Records shown
++++++++++

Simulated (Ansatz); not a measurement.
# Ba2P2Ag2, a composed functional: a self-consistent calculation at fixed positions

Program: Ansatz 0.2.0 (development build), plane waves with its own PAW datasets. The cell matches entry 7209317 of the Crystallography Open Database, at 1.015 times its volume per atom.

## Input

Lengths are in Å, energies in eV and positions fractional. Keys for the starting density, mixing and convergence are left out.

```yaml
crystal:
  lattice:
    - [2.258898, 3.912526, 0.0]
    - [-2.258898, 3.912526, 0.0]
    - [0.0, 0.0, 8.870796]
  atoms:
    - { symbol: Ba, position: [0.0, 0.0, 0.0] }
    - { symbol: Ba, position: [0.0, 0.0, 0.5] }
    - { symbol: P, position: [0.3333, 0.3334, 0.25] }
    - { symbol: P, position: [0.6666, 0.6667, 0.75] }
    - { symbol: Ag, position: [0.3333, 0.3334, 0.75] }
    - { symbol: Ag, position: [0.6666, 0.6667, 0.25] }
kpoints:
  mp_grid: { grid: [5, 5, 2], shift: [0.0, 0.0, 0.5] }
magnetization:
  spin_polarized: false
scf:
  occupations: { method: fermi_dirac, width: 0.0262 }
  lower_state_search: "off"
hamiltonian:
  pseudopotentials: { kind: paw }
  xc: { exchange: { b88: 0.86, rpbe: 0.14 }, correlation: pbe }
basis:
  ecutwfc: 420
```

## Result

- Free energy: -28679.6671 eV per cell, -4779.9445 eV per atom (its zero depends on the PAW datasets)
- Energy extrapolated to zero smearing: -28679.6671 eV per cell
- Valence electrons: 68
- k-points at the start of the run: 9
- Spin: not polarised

++++++++++

Brief
This exercise needs each record retyped exactly as shown.

Reply
Simulated (Ansatz); not a measurement.
# Ba2P2Ag2, a composed functional: a self-consistent calculation at fixed positions

Program: Ansatz 0.2.0 (development build), plane waves with its own PAW datasets. The cell matches entry 7209317 of the Crystallography Open Database, at 1.015 times its volume per atom.

## Input

Lengths are in Å, energies in eV and positions fractional. Keys for the starting density, mixing and convergence are left out.

```yaml
crystal:
  lattice:
    - [2.258898, 3.912526, 0.0]
    - [-2.258898, 3.912526, 0.0]
    - [0.0, 0.0, 8.870796]
  atoms:
    - { symbol: Ba, position: [0.0, 0.0, 0.0] }
    - { symbol: Ba, position: [0.0, 0.0, 0.5] }
    - { symbol: P, position: [0.3333, 0.3334, 0.25] }
    - { symbol: P, position: [0.6666, 0.6667, 0.75] }
    - { symbol: Ag, position: [0.3333, 0.3334, 0.75] }
    - { symbol: Ag, position: [0.6666, 0.6667, 0.25] }
kpoints:
  mp_grid: { grid: [5, 5, 2], shift: [0.0, 0.0, 0.5] }
magnetization:
  spin_polarized: false
scf:
  occupations: { method: fermi_dirac, width: 0.0262 }
  lower_state_search: "off"
hamiltonian:
  pseudopotentials: { kind: paw }
  xc: { exchange: { b88: 0.86, rpbe: 0.14 }, correlation: pbe }
basis:
  ecutwfc: 420
```

## Result

- Free energy: -28679.6671 eV per cell, -4779.9445 eV per atom (its zero depends on the PAW datasets)
- Energy extrapolated to zero smearing: -28679.6671 eV per cell
- Valence electrons: 68
- k-points at the start of the run: 9
- Spin: not polarised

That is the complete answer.